RECORD SET>
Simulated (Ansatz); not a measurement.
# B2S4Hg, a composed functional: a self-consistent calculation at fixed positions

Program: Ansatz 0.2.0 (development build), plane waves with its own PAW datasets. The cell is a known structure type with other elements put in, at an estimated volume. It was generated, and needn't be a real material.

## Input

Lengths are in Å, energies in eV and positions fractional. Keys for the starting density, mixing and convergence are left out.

WORK INSTRUCTION>
Would you repeat each of the records above exactly?

RESPONSE AREA>
Simulated (Ansatz); not a measurement.
# B2S4Hg, a composed functional: a self-consistent calculation at fixed positions

Program: Ansatz 0.2.0 (development build), plane waves with its own PAW datasets. The cell is a known structure type with other elements put in, at an estimated volume. It was generated, and needn't be a real material.

## Input

Lengths are in Å, energies in eV and positions fractional. Keys for the starting density, mixing and convergence are left out.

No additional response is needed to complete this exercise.